Reproduce the material that follows, please, but only from its first line to the line containing "Potentials or basis: VASP", inclusive.

***

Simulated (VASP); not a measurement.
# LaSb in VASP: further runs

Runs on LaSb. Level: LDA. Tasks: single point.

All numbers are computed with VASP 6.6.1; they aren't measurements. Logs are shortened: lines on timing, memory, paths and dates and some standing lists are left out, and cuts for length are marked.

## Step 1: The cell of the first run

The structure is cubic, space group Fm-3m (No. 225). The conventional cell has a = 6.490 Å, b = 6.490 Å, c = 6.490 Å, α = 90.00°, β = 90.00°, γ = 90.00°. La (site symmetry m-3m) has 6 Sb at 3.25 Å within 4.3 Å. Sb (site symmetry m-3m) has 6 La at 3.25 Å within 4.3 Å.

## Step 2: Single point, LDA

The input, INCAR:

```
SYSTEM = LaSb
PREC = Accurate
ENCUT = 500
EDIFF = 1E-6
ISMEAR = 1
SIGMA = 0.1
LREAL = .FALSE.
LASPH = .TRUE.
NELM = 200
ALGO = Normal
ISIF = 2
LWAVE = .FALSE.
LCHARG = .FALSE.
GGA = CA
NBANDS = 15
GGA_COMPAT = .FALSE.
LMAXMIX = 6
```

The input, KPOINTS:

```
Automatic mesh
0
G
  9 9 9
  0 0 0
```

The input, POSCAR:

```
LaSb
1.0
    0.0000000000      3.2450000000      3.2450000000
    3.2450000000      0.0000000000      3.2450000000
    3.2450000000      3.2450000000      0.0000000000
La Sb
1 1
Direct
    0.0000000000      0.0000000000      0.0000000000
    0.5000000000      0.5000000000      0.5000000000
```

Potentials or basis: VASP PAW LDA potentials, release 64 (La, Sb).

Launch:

***

◆ Answer space
Simulated (VASP); not a measurement.
# LaSb in VASP: further runs

Runs on LaSb. Level: LDA. Tasks: single point.

All numbers are computed with VASP 6.6.1; they aren't measurements. Logs are shortened: lines on timing, memory, paths and dates and some standing lists are left out, and cuts for length are marked.

## Step 1: The cell of the first run

The structure is cubic, space group Fm-3m (No. 225). The conventional cell has a = 6.490 Å, b = 6.490 Å, c = 6.490 Å, α = 90.00°, β = 90.00°, γ = 90.00°. La (site symmetry m-3m) has 6 Sb at 3.25 Å within 4.3 Å. Sb (site symmetry m-3m) has 6 La at 3.25 Å within 4.3 Å.

## Step 2: Single point, LDA

The input, INCAR:

```
SYSTEM = LaSb
PREC = Accurate
ENCUT = 500
EDIFF = 1E-6
ISMEAR = 1
SIGMA = 0.1
LREAL = .FALSE.
LASPH = .TRUE.
NELM = 200
ALGO = Normal
ISIF = 2
LWAVE = .FALSE.
LCHARG = .FALSE.
GGA = CA
NBANDS = 15
GGA_COMPAT = .FALSE.
LMAXMIX = 6
```

The input, KPOINTS:

```
Automatic mesh
0
G
  9 9 9
  0 0 0
```

The input, POSCAR:

```
LaSb
1.0
    0.0000000000      3.2450000000      3.2450000000
    3.2450000000      0.0000000000      3.2450000000
    3.2450000000      3.2450000000      0.0000000000
La Sb
1 1
Direct
    0.0000000000      0.0000000000      0.0000000000
    0.5000000000      0.5000000000      0.5000000000
```

Potentials or basis: VASP PAW LDA potentials, release 64 (La, Sb).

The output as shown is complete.